ASSIGNMENT: Look below for the line containing "# V₆O₁₃: the" and the line containing "V₆O₁₃, orthorhombic, space"; repeat exactly those two lines and all lines between them, and nothing else.

SOURCE INFORMATION:
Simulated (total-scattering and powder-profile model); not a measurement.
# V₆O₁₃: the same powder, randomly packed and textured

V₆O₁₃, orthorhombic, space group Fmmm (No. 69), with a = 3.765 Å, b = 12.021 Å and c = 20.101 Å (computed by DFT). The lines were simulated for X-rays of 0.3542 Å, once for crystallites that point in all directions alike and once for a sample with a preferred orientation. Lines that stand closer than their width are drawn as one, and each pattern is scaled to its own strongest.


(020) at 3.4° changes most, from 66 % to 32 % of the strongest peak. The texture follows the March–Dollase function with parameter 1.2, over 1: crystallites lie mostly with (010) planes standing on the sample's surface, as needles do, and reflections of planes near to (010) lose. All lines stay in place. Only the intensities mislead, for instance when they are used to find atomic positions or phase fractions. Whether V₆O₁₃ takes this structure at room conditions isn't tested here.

EXPECTED ANSWER:
# V₆O₁₃: the same powder, randomly packed and textured

V₆O₁₃, orthorhombic, space group Fmmm (No. 69), with a = 3.765 Å, b = 12.021 Å and c = 20.101 Å (computed by DFT). The lines were simulated for X-rays of 0.3542 Å, once for crystallites that point in all directions alike and once for a sample with a preferred orientation. Lines that stand closer than their width are drawn as one, and each pattern is scaled to its own strongest.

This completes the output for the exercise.